┄┄┄┄┄┄┄┄┄┄┄┄┄┄┄┄┄┄┄┄

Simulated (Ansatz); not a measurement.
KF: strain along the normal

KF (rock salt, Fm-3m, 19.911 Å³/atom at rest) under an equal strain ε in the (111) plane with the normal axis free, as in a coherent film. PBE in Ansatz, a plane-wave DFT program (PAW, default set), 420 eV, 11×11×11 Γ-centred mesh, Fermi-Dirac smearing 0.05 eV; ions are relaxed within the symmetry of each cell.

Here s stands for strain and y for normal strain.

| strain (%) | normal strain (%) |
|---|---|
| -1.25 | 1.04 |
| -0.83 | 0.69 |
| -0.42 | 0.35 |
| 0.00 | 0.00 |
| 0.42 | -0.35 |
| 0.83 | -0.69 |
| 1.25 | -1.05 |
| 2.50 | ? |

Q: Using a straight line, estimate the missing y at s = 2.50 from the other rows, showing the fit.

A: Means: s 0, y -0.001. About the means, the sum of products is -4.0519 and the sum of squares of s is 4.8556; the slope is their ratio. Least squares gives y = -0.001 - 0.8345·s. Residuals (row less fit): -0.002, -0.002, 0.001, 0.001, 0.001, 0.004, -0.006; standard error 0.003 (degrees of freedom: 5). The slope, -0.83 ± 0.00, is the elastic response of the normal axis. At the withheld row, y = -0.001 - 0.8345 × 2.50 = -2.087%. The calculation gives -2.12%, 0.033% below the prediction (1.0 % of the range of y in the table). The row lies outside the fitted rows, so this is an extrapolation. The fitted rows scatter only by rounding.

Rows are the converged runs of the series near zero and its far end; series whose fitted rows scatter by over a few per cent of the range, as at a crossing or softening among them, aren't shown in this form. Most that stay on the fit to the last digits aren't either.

┄┄┄┄┄┄┄┄┄┄┄┄┄┄┄┄┄┄┄┄

**Activity**
The records above, in their entirety, need to be set down again exactly.

**Response**
Simulated (Ansatz); not a measurement.
KF: strain along the normal

KF (rock salt, Fm-3m, 19.911 Å³/atom at rest) under an equal strain ε in the (111) plane with the normal axis free, as in a coherent film. PBE in Ansatz, a plane-wave DFT program (PAW, default set), 420 eV, 11×11×11 Γ-centred mesh, Fermi-Dirac smearing 0.05 eV; ions are relaxed within the symmetry of each cell.

Here s stands for strain and y for normal strain.

| strain (%) | normal strain (%) |
|---|---|
| -1.25 | 1.04 |
| -0.83 | 0.69 |
| -0.42 | 0.35 |
| 0.00 | 0.00 |
| 0.42 | -0.35 |
| 0.83 | -0.69 |
| 1.25 | -1.05 |
| 2.50 | ? |

Q: Using a straight line, estimate the missing y at s = 2.50 from the other rows, showing the fit.

A: Means: s 0, y -0.001. About the means, the sum of products is -4.0519 and the sum of squares of s is 4.8556; the slope is their ratio. Least squares gives y = -0.001 - 0.8345·s. Residuals (row less fit): -0.002, -0.002, 0.001, 0.001, 0.001, 0.004, -0.006; standard error 0.003 (degrees of freedom: 5). The slope, -0.83 ± 0.00, is the elastic response of the normal axis. At the withheld row, y = -0.001 - 0.8345 × 2.50 = -2.087%. The calculation gives -2.12%, 0.033% below the prediction (1.0 % of the range of y in the table). The row lies outside the fitted rows, so this is an extrapolation. The fitted rows scatter only by rounding.

Rows are the converged runs of the series near zero and its far end; series whose fitted rows scatter by over a few per cent of the range, as at a crossing or softening among them, aren't shown in this form. Most that stay on the fit to the last digits aren't either.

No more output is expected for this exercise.